Activity: Every entry below, from first to last, should be copied exactly.

Supplied data:
*** Block opens ***

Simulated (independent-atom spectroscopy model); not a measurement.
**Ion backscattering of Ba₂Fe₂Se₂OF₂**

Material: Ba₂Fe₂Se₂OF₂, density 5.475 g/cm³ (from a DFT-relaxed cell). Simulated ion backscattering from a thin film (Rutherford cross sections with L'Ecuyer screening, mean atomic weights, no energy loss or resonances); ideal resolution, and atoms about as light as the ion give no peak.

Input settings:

*** Block closes ***

Task answer:
Simulated (independent-atom spectroscopy model); not a measurement.
**Ion backscattering of Ba₂Fe₂Se₂OF₂**

Material: Ba₂Fe₂Se₂OF₂, density 5.475 g/cm³ (from a DFT-relaxed cell). Simulated ion backscattering from a thin film (Rutherford cross sections with L'Ecuyer screening, mean atomic weights, no energy loss or resonances); ideal resolution, and atoms about as light as the ion give no peak.

Input settings:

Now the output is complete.